Each line from the start of the data below through the one containing "Ansatz 0.2.0; DFT" must be reproduced exactly.

*** Opening of INFORMATION PROVIDED ***

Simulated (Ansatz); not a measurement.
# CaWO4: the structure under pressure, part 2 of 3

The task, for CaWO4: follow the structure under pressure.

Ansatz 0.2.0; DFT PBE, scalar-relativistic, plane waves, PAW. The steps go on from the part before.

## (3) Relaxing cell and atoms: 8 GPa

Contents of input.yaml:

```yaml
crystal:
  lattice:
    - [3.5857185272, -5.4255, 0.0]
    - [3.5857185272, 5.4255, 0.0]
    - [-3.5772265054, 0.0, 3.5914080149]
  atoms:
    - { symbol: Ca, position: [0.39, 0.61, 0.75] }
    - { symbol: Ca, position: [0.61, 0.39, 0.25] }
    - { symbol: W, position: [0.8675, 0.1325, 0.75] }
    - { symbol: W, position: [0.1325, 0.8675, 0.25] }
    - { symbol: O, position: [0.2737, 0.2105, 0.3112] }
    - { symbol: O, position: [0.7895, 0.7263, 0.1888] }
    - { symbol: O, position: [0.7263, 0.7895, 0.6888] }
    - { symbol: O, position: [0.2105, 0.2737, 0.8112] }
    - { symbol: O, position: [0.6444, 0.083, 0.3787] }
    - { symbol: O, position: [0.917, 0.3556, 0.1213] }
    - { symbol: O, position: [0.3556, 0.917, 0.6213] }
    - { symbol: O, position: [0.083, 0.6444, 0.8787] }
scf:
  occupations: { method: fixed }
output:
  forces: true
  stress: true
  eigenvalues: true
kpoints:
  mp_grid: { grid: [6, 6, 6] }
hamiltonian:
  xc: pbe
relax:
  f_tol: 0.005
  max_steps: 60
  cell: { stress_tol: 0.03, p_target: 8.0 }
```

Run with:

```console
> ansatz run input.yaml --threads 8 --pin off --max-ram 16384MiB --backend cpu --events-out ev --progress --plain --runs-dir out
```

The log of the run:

*** Close of INFORMATION PROVIDED ***

## TASK SOLUTION
Simulated (Ansatz); not a measurement.
# CaWO4: the structure under pressure, part 2 of 3

The task, for CaWO4: follow the structure under pressure.

Ansatz 0.2.0; DFT PBE, scalar-relativistic, plane waves, PAW. The steps go on from the part before.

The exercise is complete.